» **Requirement**
Set down, character for character, everything in the records below from the line holding "Atoms are numbered in the order listed." down to the line holding "The PAW files were made with PBE;", and no other line.

» **Stored data**
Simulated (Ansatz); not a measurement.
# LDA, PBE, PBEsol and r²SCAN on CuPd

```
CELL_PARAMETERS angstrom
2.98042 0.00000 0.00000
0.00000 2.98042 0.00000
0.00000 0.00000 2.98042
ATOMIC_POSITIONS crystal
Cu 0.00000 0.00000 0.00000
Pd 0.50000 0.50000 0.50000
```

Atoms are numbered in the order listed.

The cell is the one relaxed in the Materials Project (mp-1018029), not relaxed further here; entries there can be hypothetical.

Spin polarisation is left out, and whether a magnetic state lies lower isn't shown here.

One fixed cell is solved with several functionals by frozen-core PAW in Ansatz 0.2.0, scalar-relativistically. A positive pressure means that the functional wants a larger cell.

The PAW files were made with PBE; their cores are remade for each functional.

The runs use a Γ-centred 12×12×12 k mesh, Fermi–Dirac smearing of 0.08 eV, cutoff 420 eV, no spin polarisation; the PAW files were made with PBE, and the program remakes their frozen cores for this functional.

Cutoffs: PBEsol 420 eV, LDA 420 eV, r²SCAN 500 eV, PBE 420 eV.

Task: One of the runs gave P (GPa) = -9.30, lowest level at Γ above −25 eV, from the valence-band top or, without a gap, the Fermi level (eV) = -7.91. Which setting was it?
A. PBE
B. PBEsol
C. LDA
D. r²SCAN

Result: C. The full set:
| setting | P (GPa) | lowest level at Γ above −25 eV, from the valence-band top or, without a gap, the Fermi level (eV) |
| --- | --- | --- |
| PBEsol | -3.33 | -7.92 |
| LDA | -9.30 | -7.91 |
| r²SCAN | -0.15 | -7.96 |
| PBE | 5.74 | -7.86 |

» **Expected answer**
Atoms are numbered in the order listed.

The cell is the one relaxed in the Materials Project (mp-1018029), not relaxed further here; entries there can be hypothetical.

Spin polarisation is left out, and whether a magnetic state lies lower isn't shown here.

One fixed cell is solved with several functionals by frozen-core PAW in Ansatz 0.2.0, scalar-relativistically. A positive pressure means that the functional wants a larger cell.

The PAW files were made with PBE; their cores are remade for each functional.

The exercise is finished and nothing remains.